**Work item:**
Can you restate the lines of the entries below, word for word, from the first one through the line that includes "The starting cell"?

Content starts

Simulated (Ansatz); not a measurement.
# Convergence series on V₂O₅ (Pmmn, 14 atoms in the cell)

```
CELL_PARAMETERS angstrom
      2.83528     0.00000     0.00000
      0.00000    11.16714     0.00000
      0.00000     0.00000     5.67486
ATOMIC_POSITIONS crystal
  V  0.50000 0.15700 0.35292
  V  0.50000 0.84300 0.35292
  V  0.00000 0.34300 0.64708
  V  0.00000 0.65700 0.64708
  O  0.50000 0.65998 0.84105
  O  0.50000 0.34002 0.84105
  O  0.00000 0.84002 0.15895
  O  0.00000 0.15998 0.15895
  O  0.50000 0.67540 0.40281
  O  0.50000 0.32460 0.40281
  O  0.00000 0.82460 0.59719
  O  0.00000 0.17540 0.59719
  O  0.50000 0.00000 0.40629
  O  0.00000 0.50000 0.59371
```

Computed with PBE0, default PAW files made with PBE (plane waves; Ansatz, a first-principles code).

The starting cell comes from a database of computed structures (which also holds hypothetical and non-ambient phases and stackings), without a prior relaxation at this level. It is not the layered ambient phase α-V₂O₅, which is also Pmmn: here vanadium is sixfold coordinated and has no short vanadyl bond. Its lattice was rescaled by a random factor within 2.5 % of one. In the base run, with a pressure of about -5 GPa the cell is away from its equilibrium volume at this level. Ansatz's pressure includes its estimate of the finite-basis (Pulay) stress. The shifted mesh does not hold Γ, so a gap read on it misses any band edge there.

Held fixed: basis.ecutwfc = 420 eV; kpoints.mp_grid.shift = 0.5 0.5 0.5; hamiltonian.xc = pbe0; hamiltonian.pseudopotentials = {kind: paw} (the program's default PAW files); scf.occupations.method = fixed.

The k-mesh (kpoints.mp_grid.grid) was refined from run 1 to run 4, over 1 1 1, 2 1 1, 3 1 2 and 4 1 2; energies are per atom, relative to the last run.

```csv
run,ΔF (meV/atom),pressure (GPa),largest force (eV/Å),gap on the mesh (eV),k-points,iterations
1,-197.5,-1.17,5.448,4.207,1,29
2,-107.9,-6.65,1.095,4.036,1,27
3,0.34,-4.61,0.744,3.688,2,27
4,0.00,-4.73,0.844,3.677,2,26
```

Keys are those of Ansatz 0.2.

Content ends

**Result:**
Simulated (Ansatz); not a measurement.
# Convergence series on V₂O₅ (Pmmn, 14 atoms in the cell)

```
CELL_PARAMETERS angstrom
      2.83528     0.00000     0.00000
      0.00000    11.16714     0.00000
      0.00000     0.00000     5.67486
ATOMIC_POSITIONS crystal
  V  0.50000 0.15700 0.35292
  V  0.50000 0.84300 0.35292
  V  0.00000 0.34300 0.64708
  V  0.00000 0.65700 0.64708
  O  0.50000 0.65998 0.84105
  O  0.50000 0.34002 0.84105
  O  0.00000 0.84002 0.15895
  O  0.00000 0.15998 0.15895
  O  0.50000 0.67540 0.40281
  O  0.50000 0.32460 0.40281
  O  0.00000 0.82460 0.59719
  O  0.00000 0.17540 0.59719
  O  0.50000 0.00000 0.40629
  O  0.00000 0.50000 0.59371
```

Computed with PBE0, default PAW files made with PBE (plane waves; Ansatz, a first-principles code).

The starting cell comes from a database of computed structures (which also holds hypothetical and non-ambient phases and stackings), without a prior relaxation at this level. It is not the layered ambient phase α-V₂O₅, which is also Pmmn: here vanadium is sixfold coordinated and has no short vanadyl bond. Its lattice was rescaled by a random factor within 2.5 % of one. In the base run, with a pressure of about -5 GPa the cell is away from its equilibrium volume at this level. Ansatz's pressure includes its estimate of the finite-basis (Pulay) stress. The shifted mesh does not hold Γ, so a gap read on it misses any band edge there.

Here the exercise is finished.